(Work item)
Would you give the entries below again in full, exactly as they stand?

(Data for review)
>>>>>

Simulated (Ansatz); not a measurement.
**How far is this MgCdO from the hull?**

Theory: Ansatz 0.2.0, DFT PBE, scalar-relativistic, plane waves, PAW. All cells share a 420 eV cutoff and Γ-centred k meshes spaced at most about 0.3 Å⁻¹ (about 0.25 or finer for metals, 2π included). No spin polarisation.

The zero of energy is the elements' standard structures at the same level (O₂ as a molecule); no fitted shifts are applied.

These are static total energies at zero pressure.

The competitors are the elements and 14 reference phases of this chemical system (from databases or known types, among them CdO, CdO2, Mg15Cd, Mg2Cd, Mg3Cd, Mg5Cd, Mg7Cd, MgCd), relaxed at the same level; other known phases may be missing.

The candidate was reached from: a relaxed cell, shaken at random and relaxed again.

<<<<<

(Result)
Simulated (Ansatz); not a measurement.
**How far is this MgCdO from the hull?**

Theory: Ansatz 0.2.0, DFT PBE, scalar-relativistic, plane waves, PAW. All cells share a 420 eV cutoff and Γ-centred k meshes spaced at most about 0.3 Å⁻¹ (about 0.25 or finer for metals, 2π included). No spin polarisation.

The zero of energy is the elements' standard structures at the same level (O₂ as a molecule); no fitted shifts are applied.

These are static total energies at zero pressure.

The competitors are the elements and 14 reference phases of this chemical system (from databases or known types, among them CdO, CdO2, Mg15Cd, Mg2Cd, Mg3Cd, Mg5Cd, Mg7Cd, MgCd), relaxed at the same level; other known phases may be missing.

The candidate was reached from: a relaxed cell, shaken at random and relaxed again.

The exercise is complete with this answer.